▸ WORK INSTRUCTION
Each record, in full, must be restated word for word.

········

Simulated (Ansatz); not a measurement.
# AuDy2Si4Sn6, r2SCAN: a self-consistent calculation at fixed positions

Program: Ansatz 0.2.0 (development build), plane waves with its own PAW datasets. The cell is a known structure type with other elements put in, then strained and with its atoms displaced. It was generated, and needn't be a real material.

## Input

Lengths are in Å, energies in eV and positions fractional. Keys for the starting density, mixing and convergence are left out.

········

▸ WRITTEN SOLUTION
Simulated (Ansatz); not a measurement.
# AuDy2Si4Sn6, r2SCAN: a self-consistent calculation at fixed positions

Program: Ansatz 0.2.0 (development build), plane waves with its own PAW datasets. The cell is a known structure type with other elements put in, then strained and with its atoms displaced. It was generated, and needn't be a real material.

## Input

Lengths are in Å, energies in eV and positions fractional. Keys for the starting density, mixing and convergence are left out.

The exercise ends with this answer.